GIVEN DATA>
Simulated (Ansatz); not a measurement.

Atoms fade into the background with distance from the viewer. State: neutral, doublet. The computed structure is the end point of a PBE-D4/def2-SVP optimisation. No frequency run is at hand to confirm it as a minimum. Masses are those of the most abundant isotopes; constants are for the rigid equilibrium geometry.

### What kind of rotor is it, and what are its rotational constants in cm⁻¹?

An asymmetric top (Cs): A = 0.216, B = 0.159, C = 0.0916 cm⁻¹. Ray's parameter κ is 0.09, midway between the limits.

TASK ITEM> Retype the entire listing without altering anything.

WRITTEN ANSWER>
Simulated (Ansatz); not a measurement.

Atoms fade into the background with distance from the viewer. State: neutral, doublet. The computed structure is the end point of a PBE-D4/def2-SVP optimisation. No frequency run is at hand to confirm it as a minimum. Masses are those of the most abundant isotopes; constants are for the rigid equilibrium geometry.

### What kind of rotor is it, and what are its rotational constants in cm⁻¹?

An asymmetric top (Cs): A = 0.216, B = 0.159, C = 0.0916 cm⁻¹. Ray's parameter κ is 0.09, midway between the limits.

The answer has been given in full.